__GIVEN ENTRIES__
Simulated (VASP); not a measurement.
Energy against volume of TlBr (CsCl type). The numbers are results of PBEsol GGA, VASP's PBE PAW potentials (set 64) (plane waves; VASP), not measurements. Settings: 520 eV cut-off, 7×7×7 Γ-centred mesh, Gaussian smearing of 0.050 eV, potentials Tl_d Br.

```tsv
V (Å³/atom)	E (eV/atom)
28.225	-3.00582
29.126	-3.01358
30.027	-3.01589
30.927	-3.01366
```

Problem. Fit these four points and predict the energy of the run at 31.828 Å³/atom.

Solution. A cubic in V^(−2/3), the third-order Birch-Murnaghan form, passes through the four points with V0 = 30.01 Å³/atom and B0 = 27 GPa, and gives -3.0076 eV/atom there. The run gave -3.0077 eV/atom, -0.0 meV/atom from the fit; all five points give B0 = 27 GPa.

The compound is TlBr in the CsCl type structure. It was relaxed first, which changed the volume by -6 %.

__ACTION ITEM__
All records above are to be returned exactly as given.

__TASK OUTPUT__
Simulated (VASP); not a measurement.
Energy against volume of TlBr (CsCl type). The numbers are results of PBEsol GGA, VASP's PBE PAW potentials (set 64) (plane waves; VASP), not measurements. Settings: 520 eV cut-off, 7×7×7 Γ-centred mesh, Gaussian smearing of 0.050 eV, potentials Tl_d Br.

```tsv
V (Å³/atom)	E (eV/atom)
28.225	-3.00582
29.126	-3.01358
30.027	-3.01589
30.927	-3.01366
```

Problem. Fit these four points and predict the energy of the run at 31.828 Å³/atom.

Solution. A cubic in V^(−2/3), the third-order Birch-Murnaghan form, passes through the four points with V0 = 30.01 Å³/atom and B0 = 27 GPa, and gives -3.0076 eV/atom there. The run gave -3.0077 eV/atom, -0.0 meV/atom from the fit; all five points give B0 = 27 GPa.

The compound is TlBr in the CsCl type structure. It was relaxed first, which changed the volume by -6 %.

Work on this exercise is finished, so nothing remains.